BEGIN

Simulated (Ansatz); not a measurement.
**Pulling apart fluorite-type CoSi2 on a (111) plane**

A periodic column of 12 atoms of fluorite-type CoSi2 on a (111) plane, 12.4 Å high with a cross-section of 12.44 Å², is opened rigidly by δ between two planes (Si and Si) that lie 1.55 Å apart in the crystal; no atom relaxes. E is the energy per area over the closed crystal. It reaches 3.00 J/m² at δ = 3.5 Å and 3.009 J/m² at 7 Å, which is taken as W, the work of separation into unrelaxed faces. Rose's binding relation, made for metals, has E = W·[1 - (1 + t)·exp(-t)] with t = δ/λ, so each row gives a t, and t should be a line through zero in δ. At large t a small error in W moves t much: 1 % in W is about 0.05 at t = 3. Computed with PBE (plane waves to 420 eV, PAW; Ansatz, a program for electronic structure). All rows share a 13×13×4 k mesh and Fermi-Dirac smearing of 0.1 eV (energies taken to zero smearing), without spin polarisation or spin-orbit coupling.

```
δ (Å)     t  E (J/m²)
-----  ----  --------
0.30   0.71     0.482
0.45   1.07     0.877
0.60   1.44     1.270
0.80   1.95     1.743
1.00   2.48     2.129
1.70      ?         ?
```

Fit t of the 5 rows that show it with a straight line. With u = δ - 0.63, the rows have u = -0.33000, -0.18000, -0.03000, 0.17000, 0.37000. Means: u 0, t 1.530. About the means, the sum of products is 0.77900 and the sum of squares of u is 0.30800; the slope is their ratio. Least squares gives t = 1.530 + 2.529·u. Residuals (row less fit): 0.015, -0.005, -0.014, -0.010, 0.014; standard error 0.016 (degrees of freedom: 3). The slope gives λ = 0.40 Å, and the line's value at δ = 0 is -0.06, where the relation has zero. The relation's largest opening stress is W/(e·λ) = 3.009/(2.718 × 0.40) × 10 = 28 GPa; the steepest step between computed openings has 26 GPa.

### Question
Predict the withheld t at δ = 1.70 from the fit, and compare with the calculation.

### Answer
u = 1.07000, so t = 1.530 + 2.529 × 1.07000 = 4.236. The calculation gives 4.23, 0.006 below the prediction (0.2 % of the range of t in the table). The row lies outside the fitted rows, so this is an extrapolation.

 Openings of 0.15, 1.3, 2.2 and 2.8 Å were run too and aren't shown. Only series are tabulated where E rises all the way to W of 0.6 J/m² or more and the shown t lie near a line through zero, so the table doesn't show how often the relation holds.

END

■ Work order ■
In the material above, locate the line containing "### Question" and the line containing "u = 1.07000, so". Transcribe exactly those two lines and every line between them, and nothing more.

■ Task answer ■
### Question
Predict the withheld t at δ = 1.70 from the fit, and compare with the calculation.

### Answer
u = 1.07000, so t = 1.530 + 2.529 × 1.07000 = 4.236. The calculation gives 4.23, 0.006 below the prediction (0.2 % of the range of t in the table). The row lies outside the fitted rows, so this is an extrapolation.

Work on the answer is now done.